-- ASSIGNED TASK --
Could you print exactly the lines of the listing below, starting at the line that has "of a trajectory**" and ending at the line that has "16 atoms, starting", and only those lines?

-- DATA FOR ANALYSIS --
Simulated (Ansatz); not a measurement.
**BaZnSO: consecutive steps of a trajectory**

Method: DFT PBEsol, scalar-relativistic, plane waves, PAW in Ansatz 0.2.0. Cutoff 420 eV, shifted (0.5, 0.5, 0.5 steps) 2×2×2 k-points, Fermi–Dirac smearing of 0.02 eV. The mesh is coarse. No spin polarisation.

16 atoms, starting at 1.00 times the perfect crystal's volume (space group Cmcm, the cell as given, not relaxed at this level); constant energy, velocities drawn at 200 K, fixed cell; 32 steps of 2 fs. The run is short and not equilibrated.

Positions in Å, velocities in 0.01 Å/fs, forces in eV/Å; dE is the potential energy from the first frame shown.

-- PROBLEM SOLUTION --
**BaZnSO: consecutive steps of a trajectory**

Method: DFT PBEsol, scalar-relativistic, plane waves, PAW in Ansatz 0.2.0. Cutoff 420 eV, shifted (0.5, 0.5, 0.5 steps) 2×2×2 k-points, Fermi–Dirac smearing of 0.02 eV. The mesh is coarse. No spin polarisation.

16 atoms, starting at 1.00 times the perfect crystal's volume (space group Cmcm, the cell as given, not relaxed at this level); constant energy, velocities drawn at 200 K, fixed cell; 32 steps of 2 fs. The run is short and not equilibrated.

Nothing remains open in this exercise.